#### EXCERPTED DATA
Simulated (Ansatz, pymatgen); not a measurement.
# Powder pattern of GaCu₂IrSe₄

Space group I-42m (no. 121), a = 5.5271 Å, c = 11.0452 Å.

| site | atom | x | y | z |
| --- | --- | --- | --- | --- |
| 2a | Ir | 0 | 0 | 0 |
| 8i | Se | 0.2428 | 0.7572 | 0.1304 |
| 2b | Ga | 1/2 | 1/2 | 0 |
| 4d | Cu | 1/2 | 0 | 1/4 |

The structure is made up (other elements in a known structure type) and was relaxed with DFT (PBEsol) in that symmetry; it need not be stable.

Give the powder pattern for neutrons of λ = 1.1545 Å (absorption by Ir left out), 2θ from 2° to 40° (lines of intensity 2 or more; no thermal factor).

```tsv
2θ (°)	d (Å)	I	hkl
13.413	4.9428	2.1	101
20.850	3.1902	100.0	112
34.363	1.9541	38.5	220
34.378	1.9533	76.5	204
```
########

§ BRIEF
Could you copy every record above exactly as it stands?

§ ANSWER BOX
Simulated (Ansatz, pymatgen); not a measurement.
# Powder pattern of GaCu₂IrSe₄

Space group I-42m (no. 121), a = 5.5271 Å, c = 11.0452 Å.

| site | atom | x | y | z |
| --- | --- | --- | --- | --- |
| 2a | Ir | 0 | 0 | 0 |
| 8i | Se | 0.2428 | 0.7572 | 0.1304 |
| 2b | Ga | 1/2 | 1/2 | 0 |
| 4d | Cu | 1/2 | 0 | 1/4 |

The structure is made up (other elements in a known structure type) and was relaxed with DFT (PBEsol) in that symmetry; it need not be stable.

Give the powder pattern for neutrons of λ = 1.1545 Å (absorption by Ir left out), 2θ from 2° to 40° (lines of intensity 2 or more; no thermal factor).

```tsv
2θ (°)	d (Å)	I	hkl
13.413	4.9428	2.1	101
20.850	3.1902	100.0	112
34.363	1.9541	38.5	220
34.378	1.9533	76.5	204
```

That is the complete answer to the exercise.